Action item:
Repeat, exactly as written, the lines of the records below from the first through the line with "The atoms are", but none past it.

◆ ◆ ◆ ◆ ◆ ◆ ◆

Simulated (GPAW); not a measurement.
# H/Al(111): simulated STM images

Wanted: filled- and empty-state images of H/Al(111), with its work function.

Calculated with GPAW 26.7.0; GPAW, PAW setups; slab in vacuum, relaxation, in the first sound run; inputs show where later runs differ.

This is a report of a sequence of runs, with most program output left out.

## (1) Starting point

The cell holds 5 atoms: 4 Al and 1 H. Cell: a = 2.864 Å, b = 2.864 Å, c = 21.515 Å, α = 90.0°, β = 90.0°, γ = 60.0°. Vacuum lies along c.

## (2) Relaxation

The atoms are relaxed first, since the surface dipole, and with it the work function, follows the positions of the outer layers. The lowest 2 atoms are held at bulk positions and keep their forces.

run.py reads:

◆ ◆ ◆ ◆ ◆ ◆ ◆

Exercise result:
Simulated (GPAW); not a measurement.
# H/Al(111): simulated STM images

Wanted: filled- and empty-state images of H/Al(111), with its work function.

Calculated with GPAW 26.7.0; GPAW, PAW setups; slab in vacuum, relaxation, in the first sound run; inputs show where later runs differ.

This is a report of a sequence of runs, with most program output left out.

## (1) Starting point

The cell holds 5 atoms: 4 Al and 1 H. Cell: a = 2.864 Å, b = 2.864 Å, c = 21.515 Å, α = 90.0°, β = 90.0°, γ = 60.0°. Vacuum lies along c.

## (2) Relaxation

The atoms are relaxed first, since the surface dipole, and with it the work function, follows the positions of the outer layers. The lowest 2 atoms are held at bulk positions and keep their forces.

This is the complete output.